*** Listed records Section Begins ***

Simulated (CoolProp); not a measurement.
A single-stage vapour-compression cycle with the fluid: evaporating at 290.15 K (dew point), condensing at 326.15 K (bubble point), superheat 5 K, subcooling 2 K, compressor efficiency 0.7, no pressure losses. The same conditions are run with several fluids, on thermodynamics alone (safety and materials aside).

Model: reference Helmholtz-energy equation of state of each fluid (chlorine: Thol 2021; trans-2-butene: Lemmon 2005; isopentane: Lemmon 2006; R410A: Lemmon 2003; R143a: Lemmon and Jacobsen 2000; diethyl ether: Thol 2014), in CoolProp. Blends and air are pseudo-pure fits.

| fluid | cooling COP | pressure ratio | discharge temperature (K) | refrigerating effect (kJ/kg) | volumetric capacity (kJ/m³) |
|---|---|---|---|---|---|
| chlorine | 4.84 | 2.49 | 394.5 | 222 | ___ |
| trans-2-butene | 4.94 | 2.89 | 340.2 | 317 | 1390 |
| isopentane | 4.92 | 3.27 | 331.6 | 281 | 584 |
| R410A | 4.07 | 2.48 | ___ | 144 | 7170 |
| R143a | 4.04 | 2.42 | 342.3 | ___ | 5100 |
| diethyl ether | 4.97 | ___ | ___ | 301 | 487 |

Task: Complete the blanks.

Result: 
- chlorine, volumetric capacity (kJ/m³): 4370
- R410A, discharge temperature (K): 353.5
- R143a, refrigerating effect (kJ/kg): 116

*** Listed records Section Ends ***

* **Required action**: Nothing but the lines from the start of the data above through the line with "317 | 1390 |" should appear in your answer, copied exactly.

* **Answer box**:
Simulated (CoolProp); not a measurement.
A single-stage vapour-compression cycle with the fluid: evaporating at 290.15 K (dew point), condensing at 326.15 K (bubble point), superheat 5 K, subcooling 2 K, compressor efficiency 0.7, no pressure losses. The same conditions are run with several fluids, on thermodynamics alone (safety and materials aside).

Model: reference Helmholtz-energy equation of state of each fluid (chlorine: Thol 2021; trans-2-butene: Lemmon 2005; isopentane: Lemmon 2006; R410A: Lemmon 2003; R143a: Lemmon and Jacobsen 2000; diethyl ether: Thol 2014), in CoolProp. Blends and air are pseudo-pure fits.

| fluid | cooling COP | pressure ratio | discharge temperature (K) | refrigerating effect (kJ/kg) | volumetric capacity (kJ/m³) |
|---|---|---|---|---|---|
| chlorine | 4.84 | 2.49 | 394.5 | 222 | ___ |
| trans-2-butene | 4.94 | 2.89 | 340.2 | 317 | 1390 |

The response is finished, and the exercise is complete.